BEGIN Material shown
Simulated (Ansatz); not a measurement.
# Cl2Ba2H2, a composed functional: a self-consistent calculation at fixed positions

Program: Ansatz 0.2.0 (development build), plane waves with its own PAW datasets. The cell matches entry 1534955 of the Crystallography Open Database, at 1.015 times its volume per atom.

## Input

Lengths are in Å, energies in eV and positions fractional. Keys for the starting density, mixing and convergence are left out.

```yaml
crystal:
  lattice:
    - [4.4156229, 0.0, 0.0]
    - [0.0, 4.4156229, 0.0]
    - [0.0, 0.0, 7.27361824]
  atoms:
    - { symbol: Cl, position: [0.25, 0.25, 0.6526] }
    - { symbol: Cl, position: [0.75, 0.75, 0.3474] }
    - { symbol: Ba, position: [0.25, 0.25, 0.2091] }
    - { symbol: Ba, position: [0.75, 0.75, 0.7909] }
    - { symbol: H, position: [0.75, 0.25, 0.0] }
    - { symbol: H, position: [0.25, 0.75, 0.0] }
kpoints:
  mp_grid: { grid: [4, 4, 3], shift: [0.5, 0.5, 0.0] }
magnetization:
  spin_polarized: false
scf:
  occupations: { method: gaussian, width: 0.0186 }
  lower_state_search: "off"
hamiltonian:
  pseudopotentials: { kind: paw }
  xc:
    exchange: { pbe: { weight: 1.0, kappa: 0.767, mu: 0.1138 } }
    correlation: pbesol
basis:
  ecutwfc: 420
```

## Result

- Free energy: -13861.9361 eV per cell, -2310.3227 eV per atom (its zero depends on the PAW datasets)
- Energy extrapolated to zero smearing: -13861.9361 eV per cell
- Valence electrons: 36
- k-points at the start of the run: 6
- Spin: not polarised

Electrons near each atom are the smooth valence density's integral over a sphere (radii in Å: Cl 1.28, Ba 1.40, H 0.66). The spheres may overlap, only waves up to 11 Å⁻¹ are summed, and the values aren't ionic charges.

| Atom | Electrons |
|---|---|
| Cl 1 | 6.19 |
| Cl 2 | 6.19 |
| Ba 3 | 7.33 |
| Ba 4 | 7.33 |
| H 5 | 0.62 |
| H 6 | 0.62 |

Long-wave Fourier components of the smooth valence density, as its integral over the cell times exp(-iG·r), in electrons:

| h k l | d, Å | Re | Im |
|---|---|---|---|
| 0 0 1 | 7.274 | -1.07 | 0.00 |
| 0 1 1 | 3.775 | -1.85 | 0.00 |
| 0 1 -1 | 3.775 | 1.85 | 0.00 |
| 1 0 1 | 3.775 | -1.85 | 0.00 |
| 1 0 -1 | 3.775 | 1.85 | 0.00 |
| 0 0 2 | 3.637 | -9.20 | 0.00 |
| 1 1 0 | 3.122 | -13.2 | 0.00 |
END Material shown

Assigned task: Going down from the first line of the entries above, restate each line word for word until the line holding "- Valence electrons: 36" is done.

Written solution:
Simulated (Ansatz); not a measurement.
# Cl2Ba2H2, a composed functional: a self-consistent calculation at fixed positions

Program: Ansatz 0.2.0 (development build), plane waves with its own PAW datasets. The cell matches entry 1534955 of the Crystallography Open Database, at 1.015 times its volume per atom.

## Input

Lengths are in Å, energies in eV and positions fractional. Keys for the starting density, mixing and convergence are left out.

```yaml
crystal:
  lattice:
    - [4.4156229, 0.0, 0.0]
    - [0.0, 4.4156229, 0.0]
    - [0.0, 0.0, 7.27361824]
  atoms:
    - { symbol: Cl, position: [0.25, 0.25, 0.6526] }
    - { symbol: Cl, position: [0.75, 0.75, 0.3474] }
    - { symbol: Ba, position: [0.25, 0.25, 0.2091] }
    - { symbol: Ba, position: [0.75, 0.75, 0.7909] }
    - { symbol: H, position: [0.75, 0.25, 0.0] }
    - { symbol: H, position: [0.25, 0.75, 0.0] }
kpoints:
  mp_grid: { grid: [4, 4, 3], shift: [0.5, 0.5, 0.0] }
magnetization:
  spin_polarized: false
scf:
  occupations: { method: gaussian, width: 0.0186 }
  lower_state_search: "off"
hamiltonian:
  pseudopotentials: { kind: paw }
  xc:
    exchange: { pbe: { weight: 1.0, kappa: 0.767, mu: 0.1138 } }
    correlation: pbesol
basis:
  ecutwfc: 420
```

## Result

- Free energy: -13861.9361 eV per cell, -2310.3227 eV per atom (its zero depends on the PAW datasets)
- Energy extrapolated to zero smearing: -13861.9361 eV per cell
- Valence electrons: 36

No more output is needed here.